§ Work task:
With the line containing "Atom | Electrons |" as the start and the line containing "Ba 3 | 7.52 |" as the end, transcribe that span of the entries below exactly, including both.

§ Study material:
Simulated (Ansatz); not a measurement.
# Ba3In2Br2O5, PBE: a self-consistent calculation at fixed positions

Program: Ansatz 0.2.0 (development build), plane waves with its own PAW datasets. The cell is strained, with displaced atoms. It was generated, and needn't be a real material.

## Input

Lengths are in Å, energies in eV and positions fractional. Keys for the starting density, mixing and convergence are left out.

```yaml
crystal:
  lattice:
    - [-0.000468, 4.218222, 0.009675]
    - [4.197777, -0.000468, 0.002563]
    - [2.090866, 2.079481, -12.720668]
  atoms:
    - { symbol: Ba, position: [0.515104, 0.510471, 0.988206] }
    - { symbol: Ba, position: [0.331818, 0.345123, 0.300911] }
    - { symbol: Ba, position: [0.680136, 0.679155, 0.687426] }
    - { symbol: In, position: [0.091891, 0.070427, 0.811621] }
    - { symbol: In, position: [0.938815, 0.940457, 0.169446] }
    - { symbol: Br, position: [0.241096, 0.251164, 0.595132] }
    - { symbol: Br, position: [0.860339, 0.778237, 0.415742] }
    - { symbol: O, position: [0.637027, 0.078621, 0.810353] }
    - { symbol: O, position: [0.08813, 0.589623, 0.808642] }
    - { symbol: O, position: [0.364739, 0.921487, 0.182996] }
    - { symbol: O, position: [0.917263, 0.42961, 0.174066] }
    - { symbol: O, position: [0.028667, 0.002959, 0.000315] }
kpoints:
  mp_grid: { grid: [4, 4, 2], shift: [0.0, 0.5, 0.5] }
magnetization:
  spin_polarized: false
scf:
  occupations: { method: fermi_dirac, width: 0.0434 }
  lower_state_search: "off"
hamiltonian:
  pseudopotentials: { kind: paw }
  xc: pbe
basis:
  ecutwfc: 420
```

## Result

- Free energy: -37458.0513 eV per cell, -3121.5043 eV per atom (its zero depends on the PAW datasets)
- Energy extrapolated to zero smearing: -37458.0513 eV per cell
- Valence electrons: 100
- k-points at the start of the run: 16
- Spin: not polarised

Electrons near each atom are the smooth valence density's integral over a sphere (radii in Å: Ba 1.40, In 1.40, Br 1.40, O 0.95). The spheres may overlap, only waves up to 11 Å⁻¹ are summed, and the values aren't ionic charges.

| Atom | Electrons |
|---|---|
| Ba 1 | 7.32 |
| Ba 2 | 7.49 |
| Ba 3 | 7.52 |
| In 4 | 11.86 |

§ Answer box:
| Atom | Electrons |
|---|---|
| Ba 1 | 7.32 |
| Ba 2 | 7.49 |
| Ba 3 | 7.52 |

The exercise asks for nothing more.